%%
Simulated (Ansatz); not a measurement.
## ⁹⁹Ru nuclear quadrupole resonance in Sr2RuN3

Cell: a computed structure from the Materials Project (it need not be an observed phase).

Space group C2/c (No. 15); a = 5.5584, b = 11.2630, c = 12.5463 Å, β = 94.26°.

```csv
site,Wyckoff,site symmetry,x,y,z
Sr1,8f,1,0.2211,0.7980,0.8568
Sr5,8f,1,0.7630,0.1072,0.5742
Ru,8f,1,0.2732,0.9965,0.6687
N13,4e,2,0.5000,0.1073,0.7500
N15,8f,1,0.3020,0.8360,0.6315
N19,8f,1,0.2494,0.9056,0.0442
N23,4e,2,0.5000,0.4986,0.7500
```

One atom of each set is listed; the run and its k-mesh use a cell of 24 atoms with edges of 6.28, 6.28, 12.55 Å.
%%

The lines from the first of the entries through the line holding "Space group C2/c" are to be restated word for word, and no others.

Simulated (Ansatz); not a measurement.
## ⁹⁹Ru nuclear quadrupole resonance in Sr2RuN3

Cell: a computed structure from the Materials Project (it need not be an observed phase).

Space group C2/c (No. 15); a = 5.5584, b = 11.2630, c = 12.5463 Å, β = 94.26°.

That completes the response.